Required action — Copy every line of the material exactly as it stands.

Data records —
▼
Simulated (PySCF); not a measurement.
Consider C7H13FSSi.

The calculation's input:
▲

Task answer —
Simulated (PySCF); not a measurement.
Consider C7H13FSSi.

The calculation's input:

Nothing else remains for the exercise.